» **RECORDS SUPPLIED**

BEGIN

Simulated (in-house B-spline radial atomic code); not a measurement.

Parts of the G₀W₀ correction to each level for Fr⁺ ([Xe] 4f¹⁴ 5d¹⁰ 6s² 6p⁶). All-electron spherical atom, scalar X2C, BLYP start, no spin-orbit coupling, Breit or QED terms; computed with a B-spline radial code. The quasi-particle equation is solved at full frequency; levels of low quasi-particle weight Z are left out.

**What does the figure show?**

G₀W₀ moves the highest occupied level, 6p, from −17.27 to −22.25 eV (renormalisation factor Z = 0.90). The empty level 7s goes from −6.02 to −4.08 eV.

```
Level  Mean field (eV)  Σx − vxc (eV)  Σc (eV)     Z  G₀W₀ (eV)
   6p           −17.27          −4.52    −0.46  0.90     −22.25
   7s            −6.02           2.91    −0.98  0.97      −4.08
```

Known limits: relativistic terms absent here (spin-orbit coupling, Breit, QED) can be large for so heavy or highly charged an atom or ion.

END

» **REQUIREMENT**
Set every entry down once more, exactly as written above.

» **EXERCISE SOLUTION**
Simulated (in-house B-spline radial atomic code); not a measurement.

Parts of the G₀W₀ correction to each level for Fr⁺ ([Xe] 4f¹⁴ 5d¹⁰ 6s² 6p⁶). All-electron spherical atom, scalar X2C, BLYP start, no spin-orbit coupling, Breit or QED terms; computed with a B-spline radial code. The quasi-particle equation is solved at full frequency; levels of low quasi-particle weight Z are left out.

**What does the figure show?**

G₀W₀ moves the highest occupied level, 6p, from −17.27 to −22.25 eV (renormalisation factor Z = 0.90). The empty level 7s goes from −6.02 to −4.08 eV.

```
Level  Mean field (eV)  Σx − vxc (eV)  Σc (eV)     Z  G₀W₀ (eV)
   6p           −17.27          −4.52    −0.46  0.90     −22.25
   7s            −6.02           2.91    −0.98  0.97      −4.08
```

Known limits: relativistic terms absent here (spin-orbit coupling, Breit, QED) can be large for so heavy or highly charged an atom or ion.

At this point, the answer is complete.